▶ **EXERCISE**:
Copy out the records so that each line matches the original.

▶ **INFORMATION GIVEN**:
☆ ☆ ☆ ☆ ☆ ☆ ☆

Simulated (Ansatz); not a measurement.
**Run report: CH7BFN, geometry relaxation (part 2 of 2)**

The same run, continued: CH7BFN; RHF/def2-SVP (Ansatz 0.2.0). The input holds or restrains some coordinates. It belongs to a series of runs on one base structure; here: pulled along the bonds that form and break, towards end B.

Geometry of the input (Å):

☆ ☆ ☆ ☆ ☆ ☆ ☆

▶ **RESPONSE**:
Simulated (Ansatz); not a measurement.
**Run report: CH7BFN, geometry relaxation (part 2 of 2)**

The same run, continued: CH7BFN; RHF/def2-SVP (Ansatz 0.2.0). The input holds or restrains some coordinates. It belongs to a series of runs on one base structure; here: pulled along the bonds that form and break, towards end B.

Geometry of the input (Å):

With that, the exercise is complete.